▶ [Activity]: Begin with the first line of the entries below. Copy each line exactly, stopping after the one that contains "Result: [-11114.942 −".

━━━

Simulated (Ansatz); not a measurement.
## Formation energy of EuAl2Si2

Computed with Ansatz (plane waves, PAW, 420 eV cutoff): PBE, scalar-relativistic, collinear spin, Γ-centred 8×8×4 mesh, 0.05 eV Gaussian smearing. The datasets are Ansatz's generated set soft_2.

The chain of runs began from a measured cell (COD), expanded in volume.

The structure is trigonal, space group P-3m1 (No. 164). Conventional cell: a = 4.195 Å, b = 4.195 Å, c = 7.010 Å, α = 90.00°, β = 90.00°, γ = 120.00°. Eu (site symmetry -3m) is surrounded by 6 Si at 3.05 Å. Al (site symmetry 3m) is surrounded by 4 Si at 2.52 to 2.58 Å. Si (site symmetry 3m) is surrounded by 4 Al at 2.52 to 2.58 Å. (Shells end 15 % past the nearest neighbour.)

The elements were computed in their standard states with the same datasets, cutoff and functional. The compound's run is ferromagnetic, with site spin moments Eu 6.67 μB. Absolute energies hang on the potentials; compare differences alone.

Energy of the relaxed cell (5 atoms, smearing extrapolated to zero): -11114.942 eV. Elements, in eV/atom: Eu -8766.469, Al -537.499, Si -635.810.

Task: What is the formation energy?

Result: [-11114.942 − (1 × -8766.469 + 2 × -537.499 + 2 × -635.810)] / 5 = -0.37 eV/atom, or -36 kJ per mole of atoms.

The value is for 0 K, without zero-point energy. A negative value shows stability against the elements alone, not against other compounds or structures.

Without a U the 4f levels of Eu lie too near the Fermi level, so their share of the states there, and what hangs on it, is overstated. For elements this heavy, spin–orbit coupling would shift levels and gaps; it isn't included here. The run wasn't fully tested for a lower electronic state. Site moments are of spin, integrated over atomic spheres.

━━━

▶ [Task response]:
Simulated (Ansatz); not a measurement.
## Formation energy of EuAl2Si2

Computed with Ansatz (plane waves, PAW, 420 eV cutoff): PBE, scalar-relativistic, collinear spin, Γ-centred 8×8×4 mesh, 0.05 eV Gaussian smearing. The datasets are Ansatz's generated set soft_2.

The chain of runs began from a measured cell (COD), expanded in volume.

The structure is trigonal, space group P-3m1 (No. 164). Conventional cell: a = 4.195 Å, b = 4.195 Å, c = 7.010 Å, α = 90.00°, β = 90.00°, γ = 120.00°. Eu (site symmetry -3m) is surrounded by 6 Si at 3.05 Å. Al (site symmetry 3m) is surrounded by 4 Si at 2.52 to 2.58 Å. Si (site symmetry 3m) is surrounded by 4 Al at 2.52 to 2.58 Å. (Shells end 15 % past the nearest neighbour.)

The elements were computed in their standard states with the same datasets, cutoff and functional. The compound's run is ferromagnetic, with site spin moments Eu 6.67 μB. Absolute energies hang on the potentials; compare differences alone.

Energy of the relaxed cell (5 atoms, smearing extrapolated to zero): -11114.942 eV. Elements, in eV/atom: Eu -8766.469, Al -537.499, Si -635.810.

Task: What is the formation energy?

Result: [-11114.942 − (1 × -8766.469 + 2 × -537.499 + 2 × -635.810)] / 5 = -0.37 eV/atom, or -36 kJ per mole of atoms.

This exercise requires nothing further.